◆ Work instruction ◆
Every entry is to be written out word for word.

◆ Data ◆
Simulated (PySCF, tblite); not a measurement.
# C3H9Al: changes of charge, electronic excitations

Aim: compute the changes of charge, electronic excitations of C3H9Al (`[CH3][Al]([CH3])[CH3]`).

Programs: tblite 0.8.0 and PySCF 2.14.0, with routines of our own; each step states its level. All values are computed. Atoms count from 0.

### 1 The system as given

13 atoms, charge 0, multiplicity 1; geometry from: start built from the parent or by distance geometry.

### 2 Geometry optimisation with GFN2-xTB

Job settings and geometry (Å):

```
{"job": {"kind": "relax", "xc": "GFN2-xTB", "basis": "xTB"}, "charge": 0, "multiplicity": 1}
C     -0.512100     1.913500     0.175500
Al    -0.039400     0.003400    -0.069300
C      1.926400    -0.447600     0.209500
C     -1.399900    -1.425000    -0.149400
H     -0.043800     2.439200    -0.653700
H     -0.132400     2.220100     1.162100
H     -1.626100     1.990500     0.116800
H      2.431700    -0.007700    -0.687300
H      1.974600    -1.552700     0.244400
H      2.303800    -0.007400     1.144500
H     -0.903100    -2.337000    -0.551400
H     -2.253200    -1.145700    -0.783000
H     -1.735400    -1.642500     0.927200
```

◆ Written solution ◆
Simulated (PySCF, tblite); not a measurement.
# C3H9Al: changes of charge, electronic excitations

Aim: compute the changes of charge, electronic excitations of C3H9Al (`[CH3][Al]([CH3])[CH3]`).

Programs: tblite 0.8.0 and PySCF 2.14.0, with routines of our own; each step states its level. All values are computed. Atoms count from 0.

### 1 The system as given

13 atoms, charge 0, multiplicity 1; geometry from: start built from the parent or by distance geometry.

### 2 Geometry optimisation with GFN2-xTB

Job settings and geometry (Å):

```
{"job": {"kind": "relax", "xc": "GFN2-xTB", "basis": "xTB"}, "charge": 0, "multiplicity": 1}
C     -0.512100     1.913500     0.175500
Al    -0.039400     0.003400    -0.069300
C      1.926400    -0.447600     0.209500
C     -1.399900    -1.425000    -0.149400
H     -0.043800     2.439200    -0.653700
H     -0.132400     2.220100     1.162100
H     -1.626100     1.990500     0.116800
H      2.431700    -0.007700    -0.687300
H      1.974600    -1.552700     0.244400
H      2.303800    -0.007400     1.144500
H     -0.903100    -2.337000    -0.551400
H     -2.253200    -1.145700    -0.783000
H     -1.735400    -1.642500     0.927200
```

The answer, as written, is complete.